Given entries
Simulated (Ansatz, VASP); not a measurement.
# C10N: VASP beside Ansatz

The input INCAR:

Work order
Please output the complete listing without any alteration.

Answer section
Simulated (Ansatz, VASP); not a measurement.
# C10N: VASP beside Ansatz

The input INCAR:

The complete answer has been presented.